Assigned task:
Only the lines from the start of the data through the one containing "Electrons near each" belong in your answer; return them exactly.

Source material:

========================================================================

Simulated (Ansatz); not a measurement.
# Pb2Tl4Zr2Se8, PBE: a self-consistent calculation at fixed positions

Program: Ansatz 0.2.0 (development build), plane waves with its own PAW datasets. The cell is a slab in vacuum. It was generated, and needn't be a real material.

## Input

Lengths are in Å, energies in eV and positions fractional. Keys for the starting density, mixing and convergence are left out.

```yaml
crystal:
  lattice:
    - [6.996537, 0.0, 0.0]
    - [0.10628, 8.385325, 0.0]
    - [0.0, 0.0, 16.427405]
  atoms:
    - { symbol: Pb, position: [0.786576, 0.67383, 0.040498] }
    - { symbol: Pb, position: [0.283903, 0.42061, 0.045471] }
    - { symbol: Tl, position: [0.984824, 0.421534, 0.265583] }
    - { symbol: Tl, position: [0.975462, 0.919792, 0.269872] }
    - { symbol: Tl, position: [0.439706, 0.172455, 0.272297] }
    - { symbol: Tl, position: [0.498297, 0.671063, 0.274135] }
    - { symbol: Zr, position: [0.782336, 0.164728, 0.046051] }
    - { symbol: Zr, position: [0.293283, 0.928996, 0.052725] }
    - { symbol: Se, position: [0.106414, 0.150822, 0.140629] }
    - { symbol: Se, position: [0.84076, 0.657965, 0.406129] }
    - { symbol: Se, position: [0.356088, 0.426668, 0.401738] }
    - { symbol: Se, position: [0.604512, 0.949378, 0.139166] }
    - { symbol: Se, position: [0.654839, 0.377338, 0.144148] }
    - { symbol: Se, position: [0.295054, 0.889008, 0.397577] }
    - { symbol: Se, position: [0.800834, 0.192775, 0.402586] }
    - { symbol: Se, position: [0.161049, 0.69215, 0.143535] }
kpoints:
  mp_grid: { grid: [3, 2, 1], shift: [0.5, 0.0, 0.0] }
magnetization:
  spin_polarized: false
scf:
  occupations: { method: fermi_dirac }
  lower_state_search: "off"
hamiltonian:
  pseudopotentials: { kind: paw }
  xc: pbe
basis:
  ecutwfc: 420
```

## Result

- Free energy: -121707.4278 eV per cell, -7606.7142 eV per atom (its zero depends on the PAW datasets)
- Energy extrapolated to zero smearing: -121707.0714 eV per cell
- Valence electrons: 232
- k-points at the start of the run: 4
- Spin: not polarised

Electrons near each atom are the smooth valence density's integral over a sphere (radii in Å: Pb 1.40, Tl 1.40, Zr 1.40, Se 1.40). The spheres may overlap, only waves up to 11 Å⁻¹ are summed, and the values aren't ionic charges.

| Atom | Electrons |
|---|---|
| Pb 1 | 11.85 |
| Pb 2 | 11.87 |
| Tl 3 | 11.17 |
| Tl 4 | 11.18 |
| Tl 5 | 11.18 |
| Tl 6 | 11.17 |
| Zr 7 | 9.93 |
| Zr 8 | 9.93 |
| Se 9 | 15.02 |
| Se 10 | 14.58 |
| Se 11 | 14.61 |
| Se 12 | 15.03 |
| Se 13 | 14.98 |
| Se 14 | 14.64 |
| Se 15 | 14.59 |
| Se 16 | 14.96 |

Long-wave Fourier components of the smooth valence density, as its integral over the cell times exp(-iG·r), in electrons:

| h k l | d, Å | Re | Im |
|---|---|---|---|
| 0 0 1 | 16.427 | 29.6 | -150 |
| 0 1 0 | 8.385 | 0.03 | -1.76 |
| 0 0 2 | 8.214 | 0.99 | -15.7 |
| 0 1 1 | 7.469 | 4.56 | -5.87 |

========================================================================

Response area:
Simulated (Ansatz); not a measurement.
# Pb2Tl4Zr2Se8, PBE: a self-consistent calculation at fixed positions

Program: Ansatz 0.2.0 (development build), plane waves with its own PAW datasets. The cell is a slab in vacuum. It was generated, and needn't be a real material.

## Input

Lengths are in Å, energies in eV and positions fractional. Keys for the starting density, mixing and convergence are left out.

```yaml
crystal:
  lattice:
    - [6.996537, 0.0, 0.0]
    - [0.10628, 8.385325, 0.0]
    - [0.0, 0.0, 16.427405]
  atoms:
    - { symbol: Pb, position: [0.786576, 0.67383, 0.040498] }
    - { symbol: Pb, position: [0.283903, 0.42061, 0.045471] }
    - { symbol: Tl, position: [0.984824, 0.421534, 0.265583] }
    - { symbol: Tl, position: [0.975462, 0.919792, 0.269872] }
    - { symbol: Tl, position: [0.439706, 0.172455, 0.272297] }
    - { symbol: Tl, position: [0.498297, 0.671063, 0.274135] }
    - { symbol: Zr, position: [0.782336, 0.164728, 0.046051] }
    - { symbol: Zr, position: [0.293283, 0.928996, 0.052725] }
    - { symbol: Se, position: [0.106414, 0.150822, 0.140629] }
    - { symbol: Se, position: [0.84076, 0.657965, 0.406129] }
    - { symbol: Se, position: [0.356088, 0.426668, 0.401738] }
    - { symbol: Se, position: [0.604512, 0.949378, 0.139166] }
    - { symbol: Se, position: [0.654839, 0.377338, 0.144148] }
    - { symbol: Se, position: [0.295054, 0.889008, 0.397577] }
    - { symbol: Se, position: [0.800834, 0.192775, 0.402586] }
    - { symbol: Se, position: [0.161049, 0.69215, 0.143535] }
kpoints:
  mp_grid: { grid: [3, 2, 1], shift: [0.5, 0.0, 0.0] }
magnetization:
  spin_polarized: false
scf:
  occupations: { method: fermi_dirac }
  lower_state_search: "off"
hamiltonian:
  pseudopotentials: { kind: paw }
  xc: pbe
basis:
  ecutwfc: 420
```

## Result

- Free energy: -121707.4278 eV per cell, -7606.7142 eV per atom (its zero depends on the PAW datasets)
- Energy extrapolated to zero smearing: -121707.0714 eV per cell
- Valence electrons: 232
- k-points at the start of the run: 4
- Spin: not polarised

Electrons near each atom are the smooth valence density's integral over a sphere (radii in Å: Pb 1.40, Tl 1.40, Zr 1.40, Se 1.40). The spheres may overlap, only waves up to 11 Å⁻¹ are summed, and the values aren't ionic charges.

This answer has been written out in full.